□ □ □ □ □
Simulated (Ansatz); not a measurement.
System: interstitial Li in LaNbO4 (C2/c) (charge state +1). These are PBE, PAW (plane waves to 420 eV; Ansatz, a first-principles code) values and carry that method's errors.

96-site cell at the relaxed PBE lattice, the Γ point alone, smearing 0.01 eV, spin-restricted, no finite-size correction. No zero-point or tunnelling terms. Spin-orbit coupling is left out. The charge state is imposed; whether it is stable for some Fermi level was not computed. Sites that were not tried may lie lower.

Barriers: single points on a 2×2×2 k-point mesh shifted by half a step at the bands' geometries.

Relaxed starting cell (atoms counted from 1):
□ □ □ □ □

> **WORK TASK**
Only the lines from the start of the listing through the line with "System: interstitial Li" should be repeated, each exactly as it stands.

> **WORKED SOLUTION**
Simulated (Ansatz); not a measurement.
System: interstitial Li in LaNbO4 (C2/c) (charge state +1). These are PBE, PAW (plane waves to 420 eV; Ansatz, a first-principles code) values and carry that method's errors.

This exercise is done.